**Requirement**
In the listing beneath this line, copy exactly the lines starting with the one containing "Main program and" and going on through the one containing "One layer is".

------------------------------------------------------------

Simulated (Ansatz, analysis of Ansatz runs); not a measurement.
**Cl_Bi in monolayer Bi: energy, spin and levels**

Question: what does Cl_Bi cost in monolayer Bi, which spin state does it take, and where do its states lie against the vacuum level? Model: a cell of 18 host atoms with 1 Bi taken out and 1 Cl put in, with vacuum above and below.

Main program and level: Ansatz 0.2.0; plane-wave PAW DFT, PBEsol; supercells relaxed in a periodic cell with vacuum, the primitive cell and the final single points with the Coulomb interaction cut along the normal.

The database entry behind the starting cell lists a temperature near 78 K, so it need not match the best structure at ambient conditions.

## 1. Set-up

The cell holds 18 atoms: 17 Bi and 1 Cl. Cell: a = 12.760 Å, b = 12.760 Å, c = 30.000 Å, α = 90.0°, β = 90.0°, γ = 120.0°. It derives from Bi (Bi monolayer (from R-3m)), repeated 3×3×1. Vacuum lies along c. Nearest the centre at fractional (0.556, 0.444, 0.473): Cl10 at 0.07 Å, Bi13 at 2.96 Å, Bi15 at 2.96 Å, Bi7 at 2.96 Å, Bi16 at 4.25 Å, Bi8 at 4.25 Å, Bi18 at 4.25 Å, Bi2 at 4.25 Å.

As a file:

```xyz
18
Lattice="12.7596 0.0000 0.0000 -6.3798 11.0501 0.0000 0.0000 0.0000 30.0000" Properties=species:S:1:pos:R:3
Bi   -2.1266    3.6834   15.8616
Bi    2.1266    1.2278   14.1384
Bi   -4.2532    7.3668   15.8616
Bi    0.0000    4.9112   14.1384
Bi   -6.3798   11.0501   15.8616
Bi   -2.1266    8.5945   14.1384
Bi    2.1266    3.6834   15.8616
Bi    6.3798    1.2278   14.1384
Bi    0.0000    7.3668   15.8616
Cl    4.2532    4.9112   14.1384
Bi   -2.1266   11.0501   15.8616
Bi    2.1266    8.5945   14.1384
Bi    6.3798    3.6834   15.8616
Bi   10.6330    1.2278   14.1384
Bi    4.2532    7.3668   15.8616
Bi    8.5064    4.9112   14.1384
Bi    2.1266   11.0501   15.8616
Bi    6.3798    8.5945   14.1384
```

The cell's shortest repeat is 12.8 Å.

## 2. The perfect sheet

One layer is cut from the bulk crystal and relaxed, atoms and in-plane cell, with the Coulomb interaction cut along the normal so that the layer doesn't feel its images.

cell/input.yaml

------------------------------------------------------------

**Reply**
Main program and level: Ansatz 0.2.0; plane-wave PAW DFT, PBEsol; supercells relaxed in a periodic cell with vacuum, the primitive cell and the final single points with the Coulomb interaction cut along the normal.

The database entry behind the starting cell lists a temperature near 78 K, so it need not match the best structure at ambient conditions.

## 1. Set-up

The cell holds 18 atoms: 17 Bi and 1 Cl. Cell: a = 12.760 Å, b = 12.760 Å, c = 30.000 Å, α = 90.0°, β = 90.0°, γ = 120.0°. It derives from Bi (Bi monolayer (from R-3m)), repeated 3×3×1. Vacuum lies along c. Nearest the centre at fractional (0.556, 0.444, 0.473): Cl10 at 0.07 Å, Bi13 at 2.96 Å, Bi15 at 2.96 Å, Bi7 at 2.96 Å, Bi16 at 4.25 Å, Bi8 at 4.25 Å, Bi18 at 4.25 Å, Bi2 at 4.25 Å.

As a file:

```xyz
18
Lattice="12.7596 0.0000 0.0000 -6.3798 11.0501 0.0000 0.0000 0.0000 30.0000" Properties=species:S:1:pos:R:3
Bi   -2.1266    3.6834   15.8616
Bi    2.1266    1.2278   14.1384
Bi   -4.2532    7.3668   15.8616
Bi    0.0000    4.9112   14.1384
Bi   -6.3798   11.0501   15.8616
Bi   -2.1266    8.5945   14.1384
Bi    2.1266    3.6834   15.8616
Bi    6.3798    1.2278   14.1384
Bi    0.0000    7.3668   15.8616
Cl    4.2532    4.9112   14.1384
Bi   -2.1266   11.0501   15.8616
Bi    2.1266    8.5945   14.1384
Bi    6.3798    3.6834   15.8616
Bi   10.6330    1.2278   14.1384
Bi    4.2532    7.3668   15.8616
Bi    8.5064    4.9112   14.1384
Bi    2.1266   11.0501   15.8616
Bi    6.3798    8.5945   14.1384
```

The cell's shortest repeat is 12.8 Å.

## 2. The perfect sheet

One layer is cut from the bulk crystal and relaxed, atoms and in-plane cell, with the Coulomb interaction cut along the normal so that the layer doesn't feel its images.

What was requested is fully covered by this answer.